- BRIEF
Nothing but an exact copy of the data should be given.

━━━ SUPPLIED RECORDS
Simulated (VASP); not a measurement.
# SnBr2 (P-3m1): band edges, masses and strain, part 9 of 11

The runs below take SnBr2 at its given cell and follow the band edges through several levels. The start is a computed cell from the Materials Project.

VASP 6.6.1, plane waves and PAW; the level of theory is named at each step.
━━━━━━

- TASK RESULT
Simulated (VASP); not a measurement.
# SnBr2 (P-3m1): band edges, masses and strain, part 9 of 11

The runs below take SnBr2 at its given cell and follow the band edges through several levels. The start is a computed cell from the Materials Project.

VASP 6.6.1, plane waves and PAW; the level of theory is named at each step.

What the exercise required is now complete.